Data for analysis:
########

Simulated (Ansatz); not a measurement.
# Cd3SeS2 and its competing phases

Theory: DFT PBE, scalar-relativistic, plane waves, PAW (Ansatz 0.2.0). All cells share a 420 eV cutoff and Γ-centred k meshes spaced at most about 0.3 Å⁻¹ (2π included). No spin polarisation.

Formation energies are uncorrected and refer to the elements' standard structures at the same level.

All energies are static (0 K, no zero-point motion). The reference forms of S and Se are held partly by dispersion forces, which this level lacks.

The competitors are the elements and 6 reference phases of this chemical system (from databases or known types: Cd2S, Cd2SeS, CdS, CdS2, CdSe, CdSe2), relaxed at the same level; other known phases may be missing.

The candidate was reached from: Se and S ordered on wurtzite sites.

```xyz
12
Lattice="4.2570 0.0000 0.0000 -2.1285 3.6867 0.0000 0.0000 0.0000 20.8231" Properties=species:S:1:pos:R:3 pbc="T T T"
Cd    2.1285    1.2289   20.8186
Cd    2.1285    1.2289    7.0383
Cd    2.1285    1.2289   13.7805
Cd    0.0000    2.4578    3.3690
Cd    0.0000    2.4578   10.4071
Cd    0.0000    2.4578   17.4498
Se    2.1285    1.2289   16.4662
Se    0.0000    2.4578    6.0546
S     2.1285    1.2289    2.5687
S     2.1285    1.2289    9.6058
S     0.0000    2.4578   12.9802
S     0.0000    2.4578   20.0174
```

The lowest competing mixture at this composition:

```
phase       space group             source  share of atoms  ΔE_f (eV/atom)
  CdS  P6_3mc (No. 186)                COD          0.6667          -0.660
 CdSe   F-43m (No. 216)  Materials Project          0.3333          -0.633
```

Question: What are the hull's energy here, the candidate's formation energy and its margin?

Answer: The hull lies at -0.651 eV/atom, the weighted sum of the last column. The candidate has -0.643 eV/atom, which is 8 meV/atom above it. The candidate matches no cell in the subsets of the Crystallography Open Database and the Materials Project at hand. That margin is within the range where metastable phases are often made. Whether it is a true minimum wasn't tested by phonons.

########

Work task: Restate word for word only the lines above from the line containing "The lowest competing" to the line containing "Question: What are", both of them included.

Task result:
The lowest competing mixture at this composition:

```
phase       space group             source  share of atoms  ΔE_f (eV/atom)
  CdS  P6_3mc (No. 186)                COD          0.6667          -0.660
 CdSe   F-43m (No. 216)  Materials Project          0.3333          -0.633
```

Question: What are the hull's energy here, the candidate's formation energy and its margin?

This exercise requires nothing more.